★ ★ ★ ★
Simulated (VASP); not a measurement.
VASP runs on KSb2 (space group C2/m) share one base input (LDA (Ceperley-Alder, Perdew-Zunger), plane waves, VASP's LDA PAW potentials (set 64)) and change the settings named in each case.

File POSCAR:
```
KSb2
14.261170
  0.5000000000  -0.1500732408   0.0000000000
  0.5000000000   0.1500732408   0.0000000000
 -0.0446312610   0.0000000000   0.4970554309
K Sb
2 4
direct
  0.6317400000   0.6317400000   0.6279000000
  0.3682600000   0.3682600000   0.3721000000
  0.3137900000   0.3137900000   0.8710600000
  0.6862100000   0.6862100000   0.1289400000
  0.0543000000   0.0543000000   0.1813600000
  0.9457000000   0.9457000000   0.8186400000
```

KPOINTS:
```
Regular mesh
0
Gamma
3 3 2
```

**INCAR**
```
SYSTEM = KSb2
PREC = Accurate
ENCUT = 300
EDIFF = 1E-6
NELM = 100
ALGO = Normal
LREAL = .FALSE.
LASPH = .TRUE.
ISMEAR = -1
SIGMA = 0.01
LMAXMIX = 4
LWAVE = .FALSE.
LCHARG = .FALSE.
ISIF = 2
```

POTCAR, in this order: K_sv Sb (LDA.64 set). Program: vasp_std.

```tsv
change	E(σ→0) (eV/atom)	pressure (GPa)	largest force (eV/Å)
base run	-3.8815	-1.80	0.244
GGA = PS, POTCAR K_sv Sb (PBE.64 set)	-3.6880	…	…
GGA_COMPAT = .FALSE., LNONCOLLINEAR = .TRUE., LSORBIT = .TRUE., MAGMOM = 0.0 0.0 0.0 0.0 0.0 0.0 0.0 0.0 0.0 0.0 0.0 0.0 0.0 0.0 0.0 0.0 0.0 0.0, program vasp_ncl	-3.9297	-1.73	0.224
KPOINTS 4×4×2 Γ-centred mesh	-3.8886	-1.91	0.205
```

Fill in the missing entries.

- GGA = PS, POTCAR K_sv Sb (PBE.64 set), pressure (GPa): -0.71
★ ★ ★ ★

▶ ASSIGNMENT
Can you write out the lines above, from the first one through the one containing "Fill in the missing entries.", exactly as they appear and nothing more?

▶ EXERCISE RESPONSE
Simulated (VASP); not a measurement.
VASP runs on KSb2 (space group C2/m) share one base input (LDA (Ceperley-Alder, Perdew-Zunger), plane waves, VASP's LDA PAW potentials (set 64)) and change the settings named in each case.

File POSCAR:
```
KSb2
14.261170
  0.5000000000  -0.1500732408   0.0000000000
  0.5000000000   0.1500732408   0.0000000000
 -0.0446312610   0.0000000000   0.4970554309
K Sb
2 4
direct
  0.6317400000   0.6317400000   0.6279000000
  0.3682600000   0.3682600000   0.3721000000
  0.3137900000   0.3137900000   0.8710600000
  0.6862100000   0.6862100000   0.1289400000
  0.0543000000   0.0543000000   0.1813600000
  0.9457000000   0.9457000000   0.8186400000
```

KPOINTS:
```
Regular mesh
0
Gamma
3 3 2
```

**INCAR**
```
SYSTEM = KSb2
PREC = Accurate
ENCUT = 300
EDIFF = 1E-6
NELM = 100
ALGO = Normal
LREAL = .FALSE.
LASPH = .TRUE.
ISMEAR = -1
SIGMA = 0.01
LMAXMIX = 4
LWAVE = .FALSE.
LCHARG = .FALSE.
ISIF = 2
```

POTCAR, in this order: K_sv Sb (LDA.64 set). Program: vasp_std.

```tsv
change	E(σ→0) (eV/atom)	pressure (GPa)	largest force (eV/Å)
base run	-3.8815	-1.80	0.244
GGA = PS, POTCAR K_sv Sb (PBE.64 set)	-3.6880	…	…
GGA_COMPAT = .FALSE., LNONCOLLINEAR = .TRUE., LSORBIT = .TRUE., MAGMOM = 0.0 0.0 0.0 0.0 0.0 0.0 0.0 0.0 0.0 0.0 0.0 0.0 0.0 0.0 0.0 0.0 0.0 0.0, program vasp_ncl	-3.9297	-1.73	0.224
KPOINTS 4×4×2 Γ-centred mesh	-3.8886	-1.91	0.205
```

Fill in the missing entries.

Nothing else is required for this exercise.